━━━━━ Information supplied ━━━━━

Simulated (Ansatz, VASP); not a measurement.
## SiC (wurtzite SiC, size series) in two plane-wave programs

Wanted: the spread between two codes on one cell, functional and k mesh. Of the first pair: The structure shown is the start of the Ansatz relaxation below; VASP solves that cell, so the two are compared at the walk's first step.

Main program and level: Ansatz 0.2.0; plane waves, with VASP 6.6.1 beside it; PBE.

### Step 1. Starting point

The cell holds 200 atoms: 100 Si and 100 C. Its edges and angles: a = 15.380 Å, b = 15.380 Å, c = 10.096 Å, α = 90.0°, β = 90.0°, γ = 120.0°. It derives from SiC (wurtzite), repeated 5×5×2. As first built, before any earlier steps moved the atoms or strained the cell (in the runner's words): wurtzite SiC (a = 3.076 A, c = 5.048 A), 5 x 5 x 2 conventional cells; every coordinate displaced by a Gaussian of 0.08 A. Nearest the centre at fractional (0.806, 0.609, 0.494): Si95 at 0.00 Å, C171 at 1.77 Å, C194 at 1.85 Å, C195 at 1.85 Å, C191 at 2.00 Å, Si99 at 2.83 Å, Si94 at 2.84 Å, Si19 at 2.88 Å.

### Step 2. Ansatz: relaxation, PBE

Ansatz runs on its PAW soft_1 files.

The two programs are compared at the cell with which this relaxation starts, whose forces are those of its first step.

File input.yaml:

━━━━━

Required action: Among the records above, a stretch begins at the line containing "Ansatz runs on its PAW soft_1 files." and ends at the line containing "The two programs". Restate that stretch word for word, and nothing else.

Problem solution:
Ansatz runs on its PAW soft_1 files.

The two programs are compared at the cell with which this relaxation starts, whose forces are those of its first step.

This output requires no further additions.